* * * * *

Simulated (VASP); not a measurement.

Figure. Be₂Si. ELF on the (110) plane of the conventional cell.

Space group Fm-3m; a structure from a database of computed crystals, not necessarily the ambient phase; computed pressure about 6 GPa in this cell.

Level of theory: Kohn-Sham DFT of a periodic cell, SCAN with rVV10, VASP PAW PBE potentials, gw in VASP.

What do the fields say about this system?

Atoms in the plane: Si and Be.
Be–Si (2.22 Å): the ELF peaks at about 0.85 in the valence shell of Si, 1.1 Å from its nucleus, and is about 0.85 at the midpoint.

* * * * *

Exercise =
Every line of the listing is to be transcribed exactly.

Response area =
Simulated (VASP); not a measurement.

Figure. Be₂Si. ELF on the (110) plane of the conventional cell.

Space group Fm-3m; a structure from a database of computed crystals, not necessarily the ambient phase; computed pressure about 6 GPa in this cell.

Level of theory: Kohn-Sham DFT of a periodic cell, SCAN with rVV10, VASP PAW PBE potentials, gw in VASP.

What do the fields say about this system?

Atoms in the plane: Si and Be.
Be–Si (2.22 Å): the ELF peaks at about 0.85 in the valence shell of Si, 1.1 Å from its nucleus, and is about 0.85 at the midpoint.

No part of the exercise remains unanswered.